» Assigned task:
An exact copy of all the data is the required output.

===== Supplied information

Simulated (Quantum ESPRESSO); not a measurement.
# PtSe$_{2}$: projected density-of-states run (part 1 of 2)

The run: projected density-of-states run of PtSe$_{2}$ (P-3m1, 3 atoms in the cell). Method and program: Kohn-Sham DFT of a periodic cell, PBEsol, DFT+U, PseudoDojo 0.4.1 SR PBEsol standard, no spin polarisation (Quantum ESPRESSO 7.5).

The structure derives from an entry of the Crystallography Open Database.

==========

» Exercise solution:
Simulated (Quantum ESPRESSO); not a measurement.
# PtSe$_{2}$: projected density-of-states run (part 1 of 2)

The run: projected density-of-states run of PtSe$_{2}$ (P-3m1, 3 atoms in the cell). Method and program: Kohn-Sham DFT of a periodic cell, PBEsol, DFT+U, PseudoDojo 0.4.1 SR PBEsol standard, no spin polarisation (Quantum ESPRESSO 7.5).

The structure derives from an entry of the Crystallography Open Database.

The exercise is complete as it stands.